* [Work task] Please reproduce exactly the lines from the start of the records through the one containing "Level of theory: DFT, PBEsol, scalar-relativistic, collinear", and nothing more.

* [Record set]

◆ ◆ ◆

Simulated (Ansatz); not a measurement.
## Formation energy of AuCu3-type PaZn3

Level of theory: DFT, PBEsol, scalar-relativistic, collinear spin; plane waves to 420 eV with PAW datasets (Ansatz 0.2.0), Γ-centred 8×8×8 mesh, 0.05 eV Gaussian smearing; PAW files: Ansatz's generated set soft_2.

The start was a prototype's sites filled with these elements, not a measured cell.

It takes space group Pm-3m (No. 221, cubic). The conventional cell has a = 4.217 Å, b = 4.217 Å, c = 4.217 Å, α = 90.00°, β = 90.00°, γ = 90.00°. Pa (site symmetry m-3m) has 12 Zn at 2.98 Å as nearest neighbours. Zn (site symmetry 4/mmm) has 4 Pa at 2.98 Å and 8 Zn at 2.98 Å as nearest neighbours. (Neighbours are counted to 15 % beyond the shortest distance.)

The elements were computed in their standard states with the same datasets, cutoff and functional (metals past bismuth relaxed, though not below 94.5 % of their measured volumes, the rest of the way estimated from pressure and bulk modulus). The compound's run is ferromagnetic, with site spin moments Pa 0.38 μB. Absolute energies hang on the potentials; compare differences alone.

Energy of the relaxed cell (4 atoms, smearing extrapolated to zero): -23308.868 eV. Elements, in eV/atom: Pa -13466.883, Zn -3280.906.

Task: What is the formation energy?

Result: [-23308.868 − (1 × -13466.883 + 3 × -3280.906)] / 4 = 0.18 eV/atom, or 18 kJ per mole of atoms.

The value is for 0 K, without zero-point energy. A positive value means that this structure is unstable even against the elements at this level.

◆ ◆ ◆

* [Written answer]
Simulated (Ansatz); not a measurement.
## Formation energy of AuCu3-type PaZn3

Level of theory: DFT, PBEsol, scalar-relativistic, collinear spin; plane waves to 420 eV with PAW datasets (Ansatz 0.2.0), Γ-centred 8×8×8 mesh, 0.05 eV Gaussian smearing; PAW files: Ansatz's generated set soft_2.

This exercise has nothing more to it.